RECORD EXTRACTS:
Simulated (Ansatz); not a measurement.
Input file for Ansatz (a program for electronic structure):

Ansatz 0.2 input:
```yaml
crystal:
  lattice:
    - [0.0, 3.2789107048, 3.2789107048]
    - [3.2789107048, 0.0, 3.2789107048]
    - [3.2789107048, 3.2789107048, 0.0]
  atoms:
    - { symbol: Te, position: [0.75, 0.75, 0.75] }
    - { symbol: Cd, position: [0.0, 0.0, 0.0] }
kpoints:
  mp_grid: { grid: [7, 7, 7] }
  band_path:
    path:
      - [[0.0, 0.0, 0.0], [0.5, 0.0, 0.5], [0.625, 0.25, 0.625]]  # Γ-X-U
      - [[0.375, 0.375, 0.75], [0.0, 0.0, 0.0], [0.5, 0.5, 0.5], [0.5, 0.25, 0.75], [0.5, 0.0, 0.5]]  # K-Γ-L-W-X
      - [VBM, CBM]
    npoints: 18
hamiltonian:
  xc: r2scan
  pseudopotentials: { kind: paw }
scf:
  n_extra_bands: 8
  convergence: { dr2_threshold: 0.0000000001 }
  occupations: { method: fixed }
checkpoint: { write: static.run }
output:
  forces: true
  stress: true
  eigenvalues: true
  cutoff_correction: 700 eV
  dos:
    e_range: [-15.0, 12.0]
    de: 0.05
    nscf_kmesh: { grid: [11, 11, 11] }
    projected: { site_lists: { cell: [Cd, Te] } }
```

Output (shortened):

TASK ITEM:
Line by line, write out the records above exactly.

WRITTEN ANSWER:
Simulated (Ansatz); not a measurement.
Input file for Ansatz (a program for electronic structure):

Ansatz 0.2 input:
```yaml
crystal:
  lattice:
    - [0.0, 3.2789107048, 3.2789107048]
    - [3.2789107048, 0.0, 3.2789107048]
    - [3.2789107048, 3.2789107048, 0.0]
  atoms:
    - { symbol: Te, position: [0.75, 0.75, 0.75] }
    - { symbol: Cd, position: [0.0, 0.0, 0.0] }
kpoints:
  mp_grid: { grid: [7, 7, 7] }
  band_path:
    path:
      - [[0.0, 0.0, 0.0], [0.5, 0.0, 0.5], [0.625, 0.25, 0.625]]  # Γ-X-U
      - [[0.375, 0.375, 0.75], [0.0, 0.0, 0.0], [0.5, 0.5, 0.5], [0.5, 0.25, 0.75], [0.5, 0.0, 0.5]]  # K-Γ-L-W-X
      - [VBM, CBM]
    npoints: 18
hamiltonian:
  xc: r2scan
  pseudopotentials: { kind: paw }
scf:
  n_extra_bands: 8
  convergence: { dr2_threshold: 0.0000000001 }
  occupations: { method: fixed }
checkpoint: { write: static.run }
output:
  forces: true
  stress: true
  eigenvalues: true
  cutoff_correction: 700 eV
  dos:
    e_range: [-15.0, 12.0]
    de: 0.05
    nscf_kmesh: { grid: [11, 11, 11] }
    projected: { site_lists: { cell: [Cd, Te] } }
```

Output (shortened):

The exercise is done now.